Work order:
Write out, word for word, the part of the listing below that opens with the line containing "-1.65, O -1.46 e." and closes with the line containing "Space group P4/mmm.", keeping both of those lines and adding no others.

◇ ◇ ◇ ◇ ◇ ◇ ◇
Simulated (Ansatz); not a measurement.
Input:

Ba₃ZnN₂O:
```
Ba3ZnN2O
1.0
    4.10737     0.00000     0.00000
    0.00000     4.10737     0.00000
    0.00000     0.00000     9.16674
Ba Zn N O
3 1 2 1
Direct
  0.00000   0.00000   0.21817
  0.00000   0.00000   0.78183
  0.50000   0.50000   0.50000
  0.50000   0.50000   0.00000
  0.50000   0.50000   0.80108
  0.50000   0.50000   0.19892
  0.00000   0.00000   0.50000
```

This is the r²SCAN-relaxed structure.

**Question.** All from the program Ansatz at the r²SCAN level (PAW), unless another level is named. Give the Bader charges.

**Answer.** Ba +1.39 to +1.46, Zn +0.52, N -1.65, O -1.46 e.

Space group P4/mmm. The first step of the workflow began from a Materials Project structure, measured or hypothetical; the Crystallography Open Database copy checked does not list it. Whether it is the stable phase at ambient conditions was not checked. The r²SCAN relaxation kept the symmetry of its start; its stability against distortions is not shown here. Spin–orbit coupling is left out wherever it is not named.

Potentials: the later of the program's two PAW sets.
◇ ◇ ◇ ◇ ◇ ◇ ◇

Response:
**Answer.** Ba +1.39 to +1.46, Zn +0.52, N -1.65, O -1.46 e.

Space group P4/mmm. The first step of the workflow began from a Materials Project structure, measured or hypothetical; the Crystallography Open Database copy checked does not list it. Whether it is the stable phase at ambient conditions was not checked. The r²SCAN relaxation kept the symmetry of its start; its stability against distortions is not shown here. Spin–orbit coupling is left out wherever it is not named.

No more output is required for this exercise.